******

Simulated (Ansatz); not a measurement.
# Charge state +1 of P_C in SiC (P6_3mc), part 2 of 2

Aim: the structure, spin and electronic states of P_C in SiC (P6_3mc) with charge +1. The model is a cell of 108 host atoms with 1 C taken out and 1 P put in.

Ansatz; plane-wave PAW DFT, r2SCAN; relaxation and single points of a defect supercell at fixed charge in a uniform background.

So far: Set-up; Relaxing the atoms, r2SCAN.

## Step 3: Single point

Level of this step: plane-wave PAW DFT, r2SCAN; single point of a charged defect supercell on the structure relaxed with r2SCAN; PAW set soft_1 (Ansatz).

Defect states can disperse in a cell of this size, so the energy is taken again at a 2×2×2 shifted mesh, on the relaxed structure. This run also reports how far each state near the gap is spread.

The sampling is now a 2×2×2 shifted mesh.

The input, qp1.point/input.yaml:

******

▶ _Work order_
Working from the material above, retype exactly the lines from the one with "Defect states can" through the one with "The sampling is now a 2×2×2 shifted mesh.", both included, and only those lines.

▶ _Response area_
Defect states can disperse in a cell of this size, so the energy is taken again at a 2×2×2 shifted mesh, on the relaxed structure. This run also reports how far each state near the gap is spread.

The sampling is now a 2×2×2 shifted mesh.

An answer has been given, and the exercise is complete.